(Data to examine Opens)
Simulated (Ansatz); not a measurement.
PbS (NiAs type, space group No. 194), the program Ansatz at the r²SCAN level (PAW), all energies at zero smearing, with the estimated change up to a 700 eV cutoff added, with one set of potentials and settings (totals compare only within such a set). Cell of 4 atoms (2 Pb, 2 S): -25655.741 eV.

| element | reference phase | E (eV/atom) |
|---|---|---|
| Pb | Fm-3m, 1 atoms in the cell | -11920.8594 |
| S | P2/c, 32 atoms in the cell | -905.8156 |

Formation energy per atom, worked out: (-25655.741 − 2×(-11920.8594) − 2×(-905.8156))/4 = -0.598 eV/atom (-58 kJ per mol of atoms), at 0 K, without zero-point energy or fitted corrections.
(Data to examine Closes)

> _Work item_:
Your task is to reproduce all the data exactly as shown.

> _Task response_:
Simulated (Ansatz); not a measurement.
PbS (NiAs type, space group No. 194), the program Ansatz at the r²SCAN level (PAW), all energies at zero smearing, with the estimated change up to a 700 eV cutoff added, with one set of potentials and settings (totals compare only within such a set). Cell of 4 atoms (2 Pb, 2 S): -25655.741 eV.

| element | reference phase | E (eV/atom) |
|---|---|---|
| Pb | Fm-3m, 1 atoms in the cell | -11920.8594 |
| S | P2/c, 32 atoms in the cell | -905.8156 |

Formation energy per atom, worked out: (-25655.741 − 2×(-11920.8594) − 2×(-905.8156))/4 = -0.598 eV/atom (-58 kJ per mol of atoms), at 0 K, without zero-point energy or fitted corrections.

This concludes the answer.